• Work instruction: Could you transcribe the material below exactly, without leaving out a single line?

● ● ●

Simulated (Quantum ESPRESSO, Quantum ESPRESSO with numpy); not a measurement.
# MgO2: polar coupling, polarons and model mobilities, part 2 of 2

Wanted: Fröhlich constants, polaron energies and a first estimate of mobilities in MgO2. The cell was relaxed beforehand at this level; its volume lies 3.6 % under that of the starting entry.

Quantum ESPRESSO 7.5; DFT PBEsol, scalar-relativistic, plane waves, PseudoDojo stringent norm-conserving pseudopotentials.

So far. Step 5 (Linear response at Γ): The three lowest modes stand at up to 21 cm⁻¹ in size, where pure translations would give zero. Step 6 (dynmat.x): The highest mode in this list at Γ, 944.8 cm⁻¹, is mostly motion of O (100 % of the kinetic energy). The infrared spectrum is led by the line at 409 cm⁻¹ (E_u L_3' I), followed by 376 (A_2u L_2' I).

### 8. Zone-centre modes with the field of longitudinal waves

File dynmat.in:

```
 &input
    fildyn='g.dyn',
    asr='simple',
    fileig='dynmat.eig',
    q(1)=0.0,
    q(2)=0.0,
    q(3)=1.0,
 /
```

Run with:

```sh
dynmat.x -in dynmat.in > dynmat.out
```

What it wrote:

● ● ●

• Written answer:
Simulated (Quantum ESPRESSO, Quantum ESPRESSO with numpy); not a measurement.
# MgO2: polar coupling, polarons and model mobilities, part 2 of 2

Wanted: Fröhlich constants, polaron energies and a first estimate of mobilities in MgO2. The cell was relaxed beforehand at this level; its volume lies 3.6 % under that of the starting entry.

Quantum ESPRESSO 7.5; DFT PBEsol, scalar-relativistic, plane waves, PseudoDojo stringent norm-conserving pseudopotentials.

So far. Step 5 (Linear response at Γ): The three lowest modes stand at up to 21 cm⁻¹ in size, where pure translations would give zero. Step 6 (dynmat.x): The highest mode in this list at Γ, 944.8 cm⁻¹, is mostly motion of O (100 % of the kinetic energy). The infrared spectrum is led by the line at 409 cm⁻¹ (E_u L_3' I), followed by 376 (A_2u L_2' I).

### 8. Zone-centre modes with the field of longitudinal waves

File dynmat.in:

```
 &input
    fildyn='g.dyn',
    asr='simple',
    fileig='dynmat.eig',
    q(1)=0.0,
    q(2)=0.0,
    q(3)=1.0,
 /
```

Run with:

```sh
dynmat.x -in dynmat.in > dynmat.out
```

What it wrote:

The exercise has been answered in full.